===== Records provided

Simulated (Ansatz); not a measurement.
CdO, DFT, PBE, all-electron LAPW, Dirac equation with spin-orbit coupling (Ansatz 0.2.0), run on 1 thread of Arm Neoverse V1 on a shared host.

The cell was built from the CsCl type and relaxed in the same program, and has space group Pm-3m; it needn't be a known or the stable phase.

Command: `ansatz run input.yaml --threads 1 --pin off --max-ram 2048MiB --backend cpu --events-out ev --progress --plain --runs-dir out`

==========

__Work instruction__
Word for word, print the listing above once more.

__Your solution__
Simulated (Ansatz); not a measurement.
CdO, DFT, PBE, all-electron LAPW, Dirac equation with spin-orbit coupling (Ansatz 0.2.0), run on 1 thread of Arm Neoverse V1 on a shared host.

The cell was built from the CsCl type and relaxed in the same program, and has space group Pm-3m; it needn't be a known or the stable phase.

Command: `ansatz run input.yaml --threads 1 --pin off --max-ram 2048MiB --backend cpu --events-out ev --progress --plain --runs-dir out`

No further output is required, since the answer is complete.